=== Section Start ===
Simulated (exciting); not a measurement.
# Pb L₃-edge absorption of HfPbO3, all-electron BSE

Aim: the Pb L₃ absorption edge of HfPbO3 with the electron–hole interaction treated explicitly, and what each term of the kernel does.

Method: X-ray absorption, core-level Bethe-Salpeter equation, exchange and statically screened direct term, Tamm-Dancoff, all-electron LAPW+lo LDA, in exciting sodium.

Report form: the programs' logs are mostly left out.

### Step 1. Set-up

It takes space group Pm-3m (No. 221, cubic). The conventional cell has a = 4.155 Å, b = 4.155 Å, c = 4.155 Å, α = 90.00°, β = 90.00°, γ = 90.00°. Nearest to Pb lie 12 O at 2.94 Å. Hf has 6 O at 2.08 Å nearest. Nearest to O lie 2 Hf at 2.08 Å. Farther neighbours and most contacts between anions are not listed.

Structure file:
=== Section End ===

Beginning at the top of the records above, transcribe each line exactly up to and including the line that holds "### Step 1. Set-up".

> _Task response_
Simulated (exciting); not a measurement.
# Pb L₃-edge absorption of HfPbO3, all-electron BSE

Aim: the Pb L₃ absorption edge of HfPbO3 with the electron–hole interaction treated explicitly, and what each term of the kernel does.

Method: X-ray absorption, core-level Bethe-Salpeter equation, exchange and statically screened direct term, Tamm-Dancoff, all-electron LAPW+lo LDA, in exciting sodium.

Report form: the programs' logs are mostly left out.

### Step 1. Set-up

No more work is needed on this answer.